REQUIREMENT
Could you set down exactly the lines of the data below, starting at the one that holds "The runs shown" and ending at the one that holds "The reference run**", both included, and only those?

SUPPLIED DATA
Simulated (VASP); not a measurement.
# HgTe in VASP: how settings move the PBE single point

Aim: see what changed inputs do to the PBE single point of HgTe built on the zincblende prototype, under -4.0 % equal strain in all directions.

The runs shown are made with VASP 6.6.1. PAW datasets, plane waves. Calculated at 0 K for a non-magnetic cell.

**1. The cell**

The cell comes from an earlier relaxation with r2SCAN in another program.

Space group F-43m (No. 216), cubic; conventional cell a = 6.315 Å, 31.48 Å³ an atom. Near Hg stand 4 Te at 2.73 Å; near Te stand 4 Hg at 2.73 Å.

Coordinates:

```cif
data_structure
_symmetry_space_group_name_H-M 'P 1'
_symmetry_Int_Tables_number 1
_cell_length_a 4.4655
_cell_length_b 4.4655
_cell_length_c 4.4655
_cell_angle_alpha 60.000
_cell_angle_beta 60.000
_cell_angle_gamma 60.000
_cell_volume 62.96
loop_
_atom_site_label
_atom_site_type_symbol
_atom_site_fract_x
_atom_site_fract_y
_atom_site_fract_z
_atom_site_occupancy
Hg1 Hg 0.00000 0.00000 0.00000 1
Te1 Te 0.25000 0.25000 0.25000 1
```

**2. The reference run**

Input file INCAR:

WRITTEN ANSWER
The runs shown are made with VASP 6.6.1. PAW datasets, plane waves. Calculated at 0 K for a non-magnetic cell.

**1. The cell**

The cell comes from an earlier relaxation with r2SCAN in another program.

Space group F-43m (No. 216), cubic; conventional cell a = 6.315 Å, 31.48 Å³ an atom. Near Hg stand 4 Te at 2.73 Å; near Te stand 4 Hg at 2.73 Å.

Coordinates:

```cif
data_structure
_symmetry_space_group_name_H-M 'P 1'
_symmetry_Int_Tables_number 1
_cell_length_a 4.4655
_cell_length_b 4.4655
_cell_length_c 4.4655
_cell_angle_alpha 60.000
_cell_angle_beta 60.000
_cell_angle_gamma 60.000
_cell_volume 62.96
loop_
_atom_site_label
_atom_site_type_symbol
_atom_site_fract_x
_atom_site_fract_y
_atom_site_fract_z
_atom_site_occupancy
Hg1 Hg 0.00000 0.00000 0.00000 1
Te1 Te 0.25000 0.25000 0.25000 1
```

**2. The reference run**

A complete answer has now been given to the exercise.